_Assignment_
Restate each entry word for word. Keep every detail intact.

*** Source information ***
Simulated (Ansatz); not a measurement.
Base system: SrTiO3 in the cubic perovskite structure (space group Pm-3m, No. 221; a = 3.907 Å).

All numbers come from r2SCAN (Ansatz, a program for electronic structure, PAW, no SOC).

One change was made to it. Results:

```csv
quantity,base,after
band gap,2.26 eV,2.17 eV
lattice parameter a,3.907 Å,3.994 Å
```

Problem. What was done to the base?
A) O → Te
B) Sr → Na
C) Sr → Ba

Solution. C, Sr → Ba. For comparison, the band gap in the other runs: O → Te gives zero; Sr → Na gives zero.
*** End of Source information ***

_Task solution_
Simulated (Ansatz); not a measurement.
Base system: SrTiO3 in the cubic perovskite structure (space group Pm-3m, No. 221; a = 3.907 Å).

All numbers come from r2SCAN (Ansatz, a program for electronic structure, PAW, no SOC).

One change was made to it. Results:

```csv
quantity,base,after
band gap,2.26 eV,2.17 eV
lattice parameter a,3.907 Å,3.994 Å
```

Problem. What was done to the base?
A) O → Te
B) Sr → Na
C) Sr → Ba

Solution. C, Sr → Ba. For comparison, the band gap in the other runs: O → Te gives zero; Sr → Na gives zero.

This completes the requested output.